Data extracts:
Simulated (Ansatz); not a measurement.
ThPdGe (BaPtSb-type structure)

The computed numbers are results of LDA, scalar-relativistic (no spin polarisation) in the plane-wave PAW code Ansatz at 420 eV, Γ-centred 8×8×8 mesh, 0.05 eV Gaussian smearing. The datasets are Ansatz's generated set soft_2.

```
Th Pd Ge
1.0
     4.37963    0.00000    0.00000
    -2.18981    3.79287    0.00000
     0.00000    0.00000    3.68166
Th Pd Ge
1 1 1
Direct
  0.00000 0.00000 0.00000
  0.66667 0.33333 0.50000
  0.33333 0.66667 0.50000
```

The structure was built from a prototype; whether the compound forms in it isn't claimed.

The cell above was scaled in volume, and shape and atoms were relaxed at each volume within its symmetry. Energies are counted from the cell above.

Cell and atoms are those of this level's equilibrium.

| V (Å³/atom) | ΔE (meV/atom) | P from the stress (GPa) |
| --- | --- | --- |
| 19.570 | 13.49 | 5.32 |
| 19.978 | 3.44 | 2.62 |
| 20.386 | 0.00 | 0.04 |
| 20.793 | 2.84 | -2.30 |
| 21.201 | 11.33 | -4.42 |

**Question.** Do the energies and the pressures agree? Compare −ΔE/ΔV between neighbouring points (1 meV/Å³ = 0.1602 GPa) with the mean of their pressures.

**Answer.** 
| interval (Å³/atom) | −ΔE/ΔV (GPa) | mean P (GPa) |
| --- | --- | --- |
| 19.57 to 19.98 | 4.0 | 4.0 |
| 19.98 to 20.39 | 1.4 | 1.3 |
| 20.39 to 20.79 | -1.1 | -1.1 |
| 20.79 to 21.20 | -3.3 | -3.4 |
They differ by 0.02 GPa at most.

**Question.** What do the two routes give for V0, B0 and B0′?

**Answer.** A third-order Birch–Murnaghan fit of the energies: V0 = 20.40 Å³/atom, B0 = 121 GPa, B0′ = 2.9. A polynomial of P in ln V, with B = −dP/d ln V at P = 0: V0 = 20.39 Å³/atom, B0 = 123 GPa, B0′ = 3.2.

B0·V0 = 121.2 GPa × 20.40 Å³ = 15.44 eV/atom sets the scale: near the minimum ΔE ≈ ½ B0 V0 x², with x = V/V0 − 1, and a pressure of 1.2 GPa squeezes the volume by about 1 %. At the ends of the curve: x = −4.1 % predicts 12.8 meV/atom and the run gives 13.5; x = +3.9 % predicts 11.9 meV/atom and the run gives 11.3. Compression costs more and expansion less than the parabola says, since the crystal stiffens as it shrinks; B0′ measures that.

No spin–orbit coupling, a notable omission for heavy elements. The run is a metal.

Assigned task: Your output must be the lines of the material above, from the first through the line that contains "Cell and atoms", copied exactly. Include both endpoints and nothing else.

Problem solution:
Simulated (Ansatz); not a measurement.
ThPdGe (BaPtSb-type structure)

The computed numbers are results of LDA, scalar-relativistic (no spin polarisation) in the plane-wave PAW code Ansatz at 420 eV, Γ-centred 8×8×8 mesh, 0.05 eV Gaussian smearing. The datasets are Ansatz's generated set soft_2.

```
Th Pd Ge
1.0
     4.37963    0.00000    0.00000
    -2.18981    3.79287    0.00000
     0.00000    0.00000    3.68166
Th Pd Ge
1 1 1
Direct
  0.00000 0.00000 0.00000
  0.66667 0.33333 0.50000
  0.33333 0.66667 0.50000
```

The structure was built from a prototype; whether the compound forms in it isn't claimed.

The cell above was scaled in volume, and shape and atoms were relaxed at each volume within its symmetry. Energies are counted from the cell above.

Cell and atoms are those of this level's equilibrium.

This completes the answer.